▶ Work request: Although the data below holds other lines too, output only those from the line with "Long-wave Fourier components" up to and including the line with "-2.67 | 1.07 |", exactly as they appear.

▶ Records shown:
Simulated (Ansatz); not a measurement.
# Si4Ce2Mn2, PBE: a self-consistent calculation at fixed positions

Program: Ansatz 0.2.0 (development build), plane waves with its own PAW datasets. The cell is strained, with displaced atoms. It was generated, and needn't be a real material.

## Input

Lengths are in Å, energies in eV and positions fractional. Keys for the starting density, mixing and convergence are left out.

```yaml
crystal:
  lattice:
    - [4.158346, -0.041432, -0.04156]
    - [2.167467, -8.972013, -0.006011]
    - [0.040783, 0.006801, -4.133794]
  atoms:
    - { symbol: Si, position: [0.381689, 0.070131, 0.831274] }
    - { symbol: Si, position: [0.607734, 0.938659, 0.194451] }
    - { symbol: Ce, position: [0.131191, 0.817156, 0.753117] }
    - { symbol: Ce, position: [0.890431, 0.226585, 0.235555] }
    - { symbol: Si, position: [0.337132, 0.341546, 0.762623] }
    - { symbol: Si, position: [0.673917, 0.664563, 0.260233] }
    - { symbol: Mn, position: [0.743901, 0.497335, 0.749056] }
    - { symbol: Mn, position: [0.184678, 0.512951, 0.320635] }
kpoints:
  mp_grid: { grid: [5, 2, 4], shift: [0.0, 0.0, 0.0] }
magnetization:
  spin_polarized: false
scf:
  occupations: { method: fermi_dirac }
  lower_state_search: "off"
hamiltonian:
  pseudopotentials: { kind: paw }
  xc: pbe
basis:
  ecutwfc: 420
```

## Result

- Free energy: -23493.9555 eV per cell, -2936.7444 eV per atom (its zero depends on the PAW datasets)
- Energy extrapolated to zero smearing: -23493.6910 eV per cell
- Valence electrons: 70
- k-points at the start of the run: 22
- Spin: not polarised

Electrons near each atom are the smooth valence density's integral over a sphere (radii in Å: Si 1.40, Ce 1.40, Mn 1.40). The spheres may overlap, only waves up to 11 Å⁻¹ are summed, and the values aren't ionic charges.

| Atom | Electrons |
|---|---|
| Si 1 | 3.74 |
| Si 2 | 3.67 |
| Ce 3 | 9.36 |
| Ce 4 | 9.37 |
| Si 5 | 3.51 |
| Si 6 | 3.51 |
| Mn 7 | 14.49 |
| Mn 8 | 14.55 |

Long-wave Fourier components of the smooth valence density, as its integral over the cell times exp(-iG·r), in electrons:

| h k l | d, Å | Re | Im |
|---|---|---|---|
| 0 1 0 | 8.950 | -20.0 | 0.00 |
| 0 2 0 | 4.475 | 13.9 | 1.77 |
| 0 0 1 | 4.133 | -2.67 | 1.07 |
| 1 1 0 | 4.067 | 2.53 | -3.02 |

▶ Worked solution:
Long-wave Fourier components of the smooth valence density, as its integral over the cell times exp(-iG·r), in electrons:

| h k l | d, Å | Re | Im |
|---|---|---|---|
| 0 1 0 | 8.950 | -20.0 | 0.00 |
| 0 2 0 | 4.475 | 13.9 | 1.77 |
| 0 0 1 | 4.133 | -2.67 | 1.07 |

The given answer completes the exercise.